:: Extracted data

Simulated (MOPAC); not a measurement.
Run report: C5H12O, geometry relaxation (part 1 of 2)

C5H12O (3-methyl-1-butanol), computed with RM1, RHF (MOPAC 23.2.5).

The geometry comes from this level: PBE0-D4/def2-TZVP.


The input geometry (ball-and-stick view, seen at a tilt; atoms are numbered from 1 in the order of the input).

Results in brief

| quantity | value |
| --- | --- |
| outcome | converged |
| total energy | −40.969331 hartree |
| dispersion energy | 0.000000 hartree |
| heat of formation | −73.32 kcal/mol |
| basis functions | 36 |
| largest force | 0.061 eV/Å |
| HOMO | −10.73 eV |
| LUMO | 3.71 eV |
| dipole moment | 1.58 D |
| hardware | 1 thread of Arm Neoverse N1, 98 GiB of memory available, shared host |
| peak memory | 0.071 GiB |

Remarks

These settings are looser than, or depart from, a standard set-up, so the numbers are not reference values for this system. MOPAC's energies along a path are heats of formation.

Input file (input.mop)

::::

■ Action item:
Reproduce word for word the lines of the records above, beginning at the first and ending with the line where "outcome | converged |" appears, and nothing past it.

■ Exercise solution:
Simulated (MOPAC); not a measurement.
Run report: C5H12O, geometry relaxation (part 1 of 2)

C5H12O (3-methyl-1-butanol), computed with RM1, RHF (MOPAC 23.2.5).

The geometry comes from this level: PBE0-D4/def2-TZVP.


The input geometry (ball-and-stick view, seen at a tilt; atoms are numbered from 1 in the order of the input).

Results in brief

| quantity | value |
| --- | --- |
| outcome | converged |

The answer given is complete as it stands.